::: EXTRACTED DATA

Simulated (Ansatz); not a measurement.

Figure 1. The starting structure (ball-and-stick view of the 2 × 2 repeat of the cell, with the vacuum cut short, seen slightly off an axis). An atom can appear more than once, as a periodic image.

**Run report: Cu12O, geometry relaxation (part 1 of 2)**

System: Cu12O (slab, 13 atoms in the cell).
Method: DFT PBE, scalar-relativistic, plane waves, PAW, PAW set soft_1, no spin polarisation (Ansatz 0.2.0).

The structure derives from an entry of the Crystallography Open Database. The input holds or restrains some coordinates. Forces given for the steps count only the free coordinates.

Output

::::::

▶ **WORK INSTRUCTION**
Every line above needs to be repeated exactly as shown.

▶ **ANSWER SECTION**
Simulated (Ansatz); not a measurement.

Figure 1. The starting structure (ball-and-stick view of the 2 × 2 repeat of the cell, with the vacuum cut short, seen slightly off an axis). An atom can appear more than once, as a periodic image.

**Run report: Cu12O, geometry relaxation (part 1 of 2)**

System: Cu12O (slab, 13 atoms in the cell).
Method: DFT PBE, scalar-relativistic, plane waves, PAW, PAW set soft_1, no spin polarisation (Ansatz 0.2.0).

The structure derives from an entry of the Crystallography Open Database. The input holds or restrains some coordinates. Forces given for the steps count only the free coordinates.

Output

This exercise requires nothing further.